= = = = = = =

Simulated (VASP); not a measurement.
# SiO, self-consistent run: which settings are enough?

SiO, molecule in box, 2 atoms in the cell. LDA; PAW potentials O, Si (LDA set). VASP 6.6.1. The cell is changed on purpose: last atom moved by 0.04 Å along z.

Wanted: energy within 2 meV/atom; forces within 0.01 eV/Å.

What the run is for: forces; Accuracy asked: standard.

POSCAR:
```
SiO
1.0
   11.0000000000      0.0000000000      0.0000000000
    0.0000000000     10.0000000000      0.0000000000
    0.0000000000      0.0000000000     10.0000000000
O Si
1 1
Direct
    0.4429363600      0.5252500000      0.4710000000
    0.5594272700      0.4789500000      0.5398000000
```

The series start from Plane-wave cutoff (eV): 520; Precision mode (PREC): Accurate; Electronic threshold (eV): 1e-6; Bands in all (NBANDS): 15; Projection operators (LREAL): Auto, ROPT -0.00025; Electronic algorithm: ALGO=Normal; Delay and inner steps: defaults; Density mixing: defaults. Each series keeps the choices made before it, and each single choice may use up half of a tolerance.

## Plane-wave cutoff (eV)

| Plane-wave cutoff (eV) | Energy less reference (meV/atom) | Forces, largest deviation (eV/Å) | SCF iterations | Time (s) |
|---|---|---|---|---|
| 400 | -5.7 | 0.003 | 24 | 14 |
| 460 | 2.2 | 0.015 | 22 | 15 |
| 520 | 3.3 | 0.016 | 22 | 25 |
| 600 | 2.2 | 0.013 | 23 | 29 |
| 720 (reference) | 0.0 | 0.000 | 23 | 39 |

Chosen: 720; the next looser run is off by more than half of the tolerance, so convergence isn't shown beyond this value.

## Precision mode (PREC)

= = = = = = =

Starting at the top of the data above, repeat every line exactly until the line containing "SiO, molecule in" has been given, then stop.

Simulated (VASP); not a measurement.
# SiO, self-consistent run: which settings are enough?

SiO, molecule in box, 2 atoms in the cell. LDA; PAW potentials O, Si (LDA set). VASP 6.6.1. The cell is changed on purpose: last atom moved by 0.04 Å along z.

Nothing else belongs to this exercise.